◆ ASSIGNED TASK
Whatever appears in the listing, return all of it exactly.

★ ★ ★ ★

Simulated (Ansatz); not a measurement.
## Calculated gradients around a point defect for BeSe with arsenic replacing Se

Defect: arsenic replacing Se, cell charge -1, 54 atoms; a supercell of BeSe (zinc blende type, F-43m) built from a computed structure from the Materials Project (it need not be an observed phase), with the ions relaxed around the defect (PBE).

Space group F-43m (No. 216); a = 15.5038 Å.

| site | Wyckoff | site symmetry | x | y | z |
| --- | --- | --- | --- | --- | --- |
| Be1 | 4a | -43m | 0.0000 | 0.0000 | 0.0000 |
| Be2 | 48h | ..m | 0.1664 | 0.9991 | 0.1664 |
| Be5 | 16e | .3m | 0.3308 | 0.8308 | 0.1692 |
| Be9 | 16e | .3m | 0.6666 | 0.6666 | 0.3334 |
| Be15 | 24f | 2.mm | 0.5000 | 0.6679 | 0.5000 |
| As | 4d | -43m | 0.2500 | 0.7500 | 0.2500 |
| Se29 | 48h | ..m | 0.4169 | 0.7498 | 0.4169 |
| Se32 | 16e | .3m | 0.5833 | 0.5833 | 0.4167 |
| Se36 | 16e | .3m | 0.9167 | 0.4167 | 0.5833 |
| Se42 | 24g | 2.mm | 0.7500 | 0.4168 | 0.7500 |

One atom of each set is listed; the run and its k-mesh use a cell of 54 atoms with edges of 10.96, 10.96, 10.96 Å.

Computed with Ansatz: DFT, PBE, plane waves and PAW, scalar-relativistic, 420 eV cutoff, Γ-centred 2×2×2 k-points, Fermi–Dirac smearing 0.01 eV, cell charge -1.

★ ★ ★ ★

◆ ANSWER SECTION
Simulated (Ansatz); not a measurement.
## Calculated gradients around a point defect for BeSe with arsenic replacing Se

Defect: arsenic replacing Se, cell charge -1, 54 atoms; a supercell of BeSe (zinc blende type, F-43m) built from a computed structure from the Materials Project (it need not be an observed phase), with the ions relaxed around the defect (PBE).

Space group F-43m (No. 216); a = 15.5038 Å.

| site | Wyckoff | site symmetry | x | y | z |
| --- | --- | --- | --- | --- | --- |
| Be1 | 4a | -43m | 0.0000 | 0.0000 | 0.0000 |
| Be2 | 48h | ..m | 0.1664 | 0.9991 | 0.1664 |
| Be5 | 16e | .3m | 0.3308 | 0.8308 | 0.1692 |
| Be9 | 16e | .3m | 0.6666 | 0.6666 | 0.3334 |
| Be15 | 24f | 2.mm | 0.5000 | 0.6679 | 0.5000 |
| As | 4d | -43m | 0.2500 | 0.7500 | 0.2500 |
| Se29 | 48h | ..m | 0.4169 | 0.7498 | 0.4169 |
| Se32 | 16e | .3m | 0.5833 | 0.5833 | 0.4167 |
| Se36 | 16e | .3m | 0.9167 | 0.4167 | 0.5833 |
| Se42 | 24g | 2.mm | 0.7500 | 0.4168 | 0.7500 |

One atom of each set is listed; the run and its k-mesh use a cell of 54 atoms with edges of 10.96, 10.96, 10.96 Å.

Computed with Ansatz: DFT, PBE, plane waves and PAW, scalar-relativistic, 420 eV cutoff, Γ-centred 2×2×2 k-points, Fermi–Dirac smearing 0.01 eV, cell charge -1.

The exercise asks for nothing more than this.